>>>

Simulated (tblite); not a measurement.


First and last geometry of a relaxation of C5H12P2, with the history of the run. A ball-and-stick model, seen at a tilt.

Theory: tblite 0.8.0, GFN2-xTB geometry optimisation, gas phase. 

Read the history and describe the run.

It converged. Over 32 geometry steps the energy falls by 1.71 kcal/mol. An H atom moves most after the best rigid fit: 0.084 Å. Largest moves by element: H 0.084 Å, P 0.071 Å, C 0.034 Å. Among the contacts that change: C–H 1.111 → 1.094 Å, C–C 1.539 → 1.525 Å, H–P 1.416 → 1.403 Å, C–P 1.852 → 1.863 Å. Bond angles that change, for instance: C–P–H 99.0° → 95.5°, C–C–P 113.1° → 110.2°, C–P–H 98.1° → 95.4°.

<<<

*ACTION ITEM*:
Set down each line of the data precisely as it appears above.

*TASK OUTPUT*:
Simulated (tblite); not a measurement.


First and last geometry of a relaxation of C5H12P2, with the history of the run. A ball-and-stick model, seen at a tilt.

Theory: tblite 0.8.0, GFN2-xTB geometry optimisation, gas phase. 

Read the history and describe the run.

It converged. Over 32 geometry steps the energy falls by 1.71 kcal/mol. An H atom moves most after the best rigid fit: 0.084 Å. Largest moves by element: H 0.084 Å, P 0.071 Å, C 0.034 Å. Among the contacts that change: C–H 1.111 → 1.094 Å, C–C 1.539 → 1.525 Å, H–P 1.416 → 1.403 Å, C–P 1.852 → 1.863 Å. Bond angles that change, for instance: C–P–H 99.0° → 95.5°, C–C–P 113.1° → 110.2°, C–P–H 98.1° → 95.4°.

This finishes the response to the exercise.